> _Required action_
Only the lines from the first line of the material below to the line containing "Rb₂KScF₆, tetragonal, space", inclusive, should be copied, each exactly as written.

──────── Listed entries ────────

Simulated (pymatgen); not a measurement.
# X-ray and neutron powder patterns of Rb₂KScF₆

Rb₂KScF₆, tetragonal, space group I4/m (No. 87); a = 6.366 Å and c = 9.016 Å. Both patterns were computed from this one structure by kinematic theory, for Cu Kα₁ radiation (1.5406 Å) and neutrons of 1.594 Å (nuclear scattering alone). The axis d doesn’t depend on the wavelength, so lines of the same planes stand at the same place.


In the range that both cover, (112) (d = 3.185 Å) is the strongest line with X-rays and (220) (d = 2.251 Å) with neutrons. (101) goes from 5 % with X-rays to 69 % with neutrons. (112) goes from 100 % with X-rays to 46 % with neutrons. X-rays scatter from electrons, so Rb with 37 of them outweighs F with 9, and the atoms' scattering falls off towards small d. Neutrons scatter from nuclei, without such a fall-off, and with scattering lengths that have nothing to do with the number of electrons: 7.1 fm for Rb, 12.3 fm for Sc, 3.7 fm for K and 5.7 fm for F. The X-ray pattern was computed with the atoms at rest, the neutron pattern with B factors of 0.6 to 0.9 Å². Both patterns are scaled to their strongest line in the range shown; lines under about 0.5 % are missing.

────────

> _Task result_
Simulated (pymatgen); not a measurement.
# X-ray and neutron powder patterns of Rb₂KScF₆

Rb₂KScF₆, tetragonal, space group I4/m (No. 87); a = 6.366 Å and c = 9.016 Å. Both patterns were computed from this one structure by kinematic theory, for Cu Kα₁ radiation (1.5406 Å) and neutrons of 1.594 Å (nuclear scattering alone). The axis d doesn’t depend on the wavelength, so lines of the same planes stand at the same place.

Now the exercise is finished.